-- EXCERPTED RECORDS follows --

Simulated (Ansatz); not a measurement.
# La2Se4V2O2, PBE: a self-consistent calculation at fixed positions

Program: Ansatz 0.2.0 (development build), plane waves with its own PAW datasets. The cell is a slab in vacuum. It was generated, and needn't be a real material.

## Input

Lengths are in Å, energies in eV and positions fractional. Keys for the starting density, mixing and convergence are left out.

-- EXCERPTED RECORDS concluded --

● ASSIGNED TASK:
Reproduce the whole listing, exactly.

● TASK RESULT:
Simulated (Ansatz); not a measurement.
# La2Se4V2O2, PBE: a self-consistent calculation at fixed positions

Program: Ansatz 0.2.0 (development build), plane waves with its own PAW datasets. The cell is a slab in vacuum. It was generated, and needn't be a real material.

## Input

Lengths are in Å, energies in eV and positions fractional. Keys for the starting density, mixing and convergence are left out.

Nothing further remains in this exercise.